§ **Activity**:
Begin at the line below that has "1.02 | 3.62 |" and stop after the line that has "4.20 | 1.72 |". Please restate only those lines, word for word.

========================================

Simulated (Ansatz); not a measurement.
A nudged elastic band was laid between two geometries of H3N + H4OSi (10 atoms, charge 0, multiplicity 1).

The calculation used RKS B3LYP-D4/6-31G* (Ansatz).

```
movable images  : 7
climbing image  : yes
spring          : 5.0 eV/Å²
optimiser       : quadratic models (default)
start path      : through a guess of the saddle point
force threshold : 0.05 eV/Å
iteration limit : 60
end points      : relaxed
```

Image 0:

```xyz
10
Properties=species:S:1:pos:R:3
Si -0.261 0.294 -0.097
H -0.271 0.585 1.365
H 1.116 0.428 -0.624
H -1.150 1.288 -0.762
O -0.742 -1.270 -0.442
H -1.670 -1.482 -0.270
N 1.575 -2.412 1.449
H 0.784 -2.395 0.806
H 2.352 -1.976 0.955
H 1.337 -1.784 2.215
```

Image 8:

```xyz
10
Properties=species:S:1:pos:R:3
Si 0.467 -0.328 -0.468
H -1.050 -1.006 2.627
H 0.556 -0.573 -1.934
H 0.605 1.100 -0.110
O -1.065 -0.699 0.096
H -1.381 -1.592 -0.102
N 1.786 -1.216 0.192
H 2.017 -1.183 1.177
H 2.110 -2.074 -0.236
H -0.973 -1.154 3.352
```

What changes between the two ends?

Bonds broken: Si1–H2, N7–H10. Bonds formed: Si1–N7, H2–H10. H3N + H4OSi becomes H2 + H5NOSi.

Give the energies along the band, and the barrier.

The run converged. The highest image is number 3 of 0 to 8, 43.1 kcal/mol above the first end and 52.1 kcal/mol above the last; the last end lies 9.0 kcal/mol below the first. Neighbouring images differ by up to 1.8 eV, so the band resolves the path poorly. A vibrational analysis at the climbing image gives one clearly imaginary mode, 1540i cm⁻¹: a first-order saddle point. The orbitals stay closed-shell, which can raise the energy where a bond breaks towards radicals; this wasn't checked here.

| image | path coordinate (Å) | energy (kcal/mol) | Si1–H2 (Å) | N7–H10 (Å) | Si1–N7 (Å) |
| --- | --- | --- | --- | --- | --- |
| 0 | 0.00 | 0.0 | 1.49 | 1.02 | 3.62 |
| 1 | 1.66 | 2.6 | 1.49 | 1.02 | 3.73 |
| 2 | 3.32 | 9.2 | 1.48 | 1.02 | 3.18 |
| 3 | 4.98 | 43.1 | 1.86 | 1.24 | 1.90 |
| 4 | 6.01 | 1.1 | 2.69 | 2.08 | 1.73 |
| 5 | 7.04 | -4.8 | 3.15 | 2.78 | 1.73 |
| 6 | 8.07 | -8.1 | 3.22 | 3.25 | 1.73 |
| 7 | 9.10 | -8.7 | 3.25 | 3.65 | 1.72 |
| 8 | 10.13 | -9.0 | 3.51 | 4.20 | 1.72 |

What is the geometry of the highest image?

========================================

§ **Task answer**:
| 0 | 0.00 | 0.0 | 1.49 | 1.02 | 3.62 |
| 1 | 1.66 | 2.6 | 1.49 | 1.02 | 3.73 |
| 2 | 3.32 | 9.2 | 1.48 | 1.02 | 3.18 |
| 3 | 4.98 | 43.1 | 1.86 | 1.24 | 1.90 |
| 4 | 6.01 | 1.1 | 2.69 | 2.08 | 1.73 |
| 5 | 7.04 | -4.8 | 3.15 | 2.78 | 1.73 |
| 6 | 8.07 | -8.1 | 3.22 | 3.25 | 1.73 |
| 7 | 9.10 | -8.7 | 3.25 | 3.65 | 1.72 |
| 8 | 10.13 | -9.0 | 3.51 | 4.20 | 1.72 |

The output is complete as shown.